Work request »
Word for word, return every record that follows.

****************
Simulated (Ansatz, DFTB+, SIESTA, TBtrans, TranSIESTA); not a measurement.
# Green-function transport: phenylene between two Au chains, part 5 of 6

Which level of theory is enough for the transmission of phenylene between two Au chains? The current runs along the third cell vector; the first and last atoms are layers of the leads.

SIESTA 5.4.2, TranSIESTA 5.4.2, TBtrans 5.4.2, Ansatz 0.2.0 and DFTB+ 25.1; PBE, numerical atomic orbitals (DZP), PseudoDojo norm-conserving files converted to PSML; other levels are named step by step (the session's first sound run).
****************

Result »
Simulated (Ansatz, DFTB+, SIESTA, TBtrans, TranSIESTA); not a measurement.
# Green-function transport: phenylene between two Au chains, part 5 of 6

Which level of theory is enough for the transmission of phenylene between two Au chains? The current runs along the third cell vector; the first and last atoms are layers of the leads.

SIESTA 5.4.2, TranSIESTA 5.4.2, TBtrans 5.4.2, Ansatz 0.2.0 and DFTB+ 25.1; PBE, numerical atomic orbitals (DZP), PseudoDojo norm-conserving files converted to PSML; other levels are named step by step (the session's first sound run).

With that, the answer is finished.